= EXERCISE =
Please print the full listing exactly.

= DATASET CONTENT =
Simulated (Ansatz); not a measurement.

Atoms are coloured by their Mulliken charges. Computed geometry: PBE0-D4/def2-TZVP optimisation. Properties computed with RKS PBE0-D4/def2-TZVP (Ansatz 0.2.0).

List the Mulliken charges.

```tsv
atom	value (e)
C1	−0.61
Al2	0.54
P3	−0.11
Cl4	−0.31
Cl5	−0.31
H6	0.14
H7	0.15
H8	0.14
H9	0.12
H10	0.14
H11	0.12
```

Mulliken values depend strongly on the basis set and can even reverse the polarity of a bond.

= EXPECTED ANSWER =
Simulated (Ansatz); not a measurement.

Atoms are coloured by their Mulliken charges. Computed geometry: PBE0-D4/def2-TZVP optimisation. Properties computed with RKS PBE0-D4/def2-TZVP (Ansatz 0.2.0).

List the Mulliken charges.

```tsv
atom	value (e)
C1	−0.61
Al2	0.54
P3	−0.11
Cl4	−0.31
Cl5	−0.31
H6	0.14
H7	0.15
H8	0.14
H9	0.12
H10	0.14
H11	0.12
```

Mulliken values depend strongly on the basis set and can even reverse the polarity of a bond.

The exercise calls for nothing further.